Required action. Return all the entries below exactly as they were given.

Listed entries.
**********

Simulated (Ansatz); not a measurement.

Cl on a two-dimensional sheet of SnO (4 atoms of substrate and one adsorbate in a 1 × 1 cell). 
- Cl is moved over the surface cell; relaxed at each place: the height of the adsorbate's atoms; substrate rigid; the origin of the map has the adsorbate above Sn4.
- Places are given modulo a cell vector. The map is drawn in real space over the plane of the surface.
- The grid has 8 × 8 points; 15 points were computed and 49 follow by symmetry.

**********

Task answer.
Simulated (Ansatz); not a measurement.

Cl on a two-dimensional sheet of SnO (4 atoms of substrate and one adsorbate in a 1 × 1 cell). 
- Cl is moved over the surface cell; relaxed at each place: the height of the adsorbate's atoms; substrate rigid; the origin of the map has the adsorbate above Sn4.
- Places are given modulo a cell vector. The map is drawn in real space over the plane of the surface.
- The grid has 8 × 8 points; 15 points were computed and 49 follow by symmetry.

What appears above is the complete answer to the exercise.